+++++

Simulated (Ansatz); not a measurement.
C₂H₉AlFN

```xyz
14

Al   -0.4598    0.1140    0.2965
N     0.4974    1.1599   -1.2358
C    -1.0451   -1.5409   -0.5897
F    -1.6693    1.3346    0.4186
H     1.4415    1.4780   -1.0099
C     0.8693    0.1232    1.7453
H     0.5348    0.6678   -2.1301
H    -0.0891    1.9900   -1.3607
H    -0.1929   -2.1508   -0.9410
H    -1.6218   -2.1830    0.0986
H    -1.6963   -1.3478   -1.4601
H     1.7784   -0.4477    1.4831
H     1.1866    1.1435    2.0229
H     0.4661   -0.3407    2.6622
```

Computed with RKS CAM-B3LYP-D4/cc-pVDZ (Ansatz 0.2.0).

+++++

Action item: Print, exactly as written, each record in the listing above.

Response area:
Simulated (Ansatz); not a measurement.
C₂H₉AlFN

```xyz
14

Al   -0.4598    0.1140    0.2965
N     0.4974    1.1599   -1.2358
C    -1.0451   -1.5409   -0.5897
F    -1.6693    1.3346    0.4186
H     1.4415    1.4780   -1.0099
C     0.8693    0.1232    1.7453
H     0.5348    0.6678   -2.1301
H    -0.0891    1.9900   -1.3607
H    -0.1929   -2.1508   -0.9410
H    -1.6218   -2.1830    0.0986
H    -1.6963   -1.3478   -1.4601
H     1.7784   -0.4477    1.4831
H     1.1866    1.1435    2.0229
H     0.4661   -0.3407    2.6622
```

Computed with RKS CAM-B3LYP-D4/cc-pVDZ (Ansatz 0.2.0).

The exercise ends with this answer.